== LISTED ENTRIES
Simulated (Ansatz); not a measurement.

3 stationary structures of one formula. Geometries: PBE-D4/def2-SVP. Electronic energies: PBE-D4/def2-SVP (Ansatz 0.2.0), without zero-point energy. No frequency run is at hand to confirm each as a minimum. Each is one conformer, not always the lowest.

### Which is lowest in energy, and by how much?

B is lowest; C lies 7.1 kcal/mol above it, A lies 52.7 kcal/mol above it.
====

### ACTION ITEM
An exact copy of the material above is needed.

### ANSWER SPACE
Simulated (Ansatz); not a measurement.

3 stationary structures of one formula. Geometries: PBE-D4/def2-SVP. Electronic energies: PBE-D4/def2-SVP (Ansatz 0.2.0), without zero-point energy. No frequency run is at hand to confirm each as a minimum. Each is one conformer, not always the lowest.

### Which is lowest in energy, and by how much?

B is lowest; C lies 7.1 kcal/mol above it, A lies 52.7 kcal/mol above it.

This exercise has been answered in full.